§

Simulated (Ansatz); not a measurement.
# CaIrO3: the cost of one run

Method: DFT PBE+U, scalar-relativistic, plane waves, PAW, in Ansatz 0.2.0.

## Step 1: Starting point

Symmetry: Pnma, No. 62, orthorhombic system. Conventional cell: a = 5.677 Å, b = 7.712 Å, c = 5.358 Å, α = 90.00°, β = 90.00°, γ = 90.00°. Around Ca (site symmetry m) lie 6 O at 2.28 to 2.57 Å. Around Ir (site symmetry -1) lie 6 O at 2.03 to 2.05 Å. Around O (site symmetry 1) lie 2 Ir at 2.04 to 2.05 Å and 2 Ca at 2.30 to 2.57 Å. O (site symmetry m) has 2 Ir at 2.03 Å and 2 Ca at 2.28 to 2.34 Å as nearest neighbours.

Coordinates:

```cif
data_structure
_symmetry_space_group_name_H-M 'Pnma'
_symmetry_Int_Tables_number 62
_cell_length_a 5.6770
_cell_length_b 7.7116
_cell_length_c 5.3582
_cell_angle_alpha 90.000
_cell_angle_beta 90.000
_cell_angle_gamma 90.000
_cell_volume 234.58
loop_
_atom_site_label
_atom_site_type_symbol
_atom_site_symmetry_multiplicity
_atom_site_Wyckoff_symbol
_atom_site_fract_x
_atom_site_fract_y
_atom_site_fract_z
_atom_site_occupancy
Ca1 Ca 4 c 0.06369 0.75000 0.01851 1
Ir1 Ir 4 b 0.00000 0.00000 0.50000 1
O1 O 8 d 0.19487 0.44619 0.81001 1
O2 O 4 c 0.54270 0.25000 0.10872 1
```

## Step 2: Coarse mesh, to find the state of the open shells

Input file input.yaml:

§

▶ **WORK INSTRUCTION**:
Extract the first line above and each line after it up to and including the one with "## Step 1: Starting point", please, exactly and with nothing else.

▶ **RESPONSE**:
Simulated (Ansatz); not a measurement.
# CaIrO3: the cost of one run

Method: DFT PBE+U, scalar-relativistic, plane waves, PAW, in Ansatz 0.2.0.

## Step 1: Starting point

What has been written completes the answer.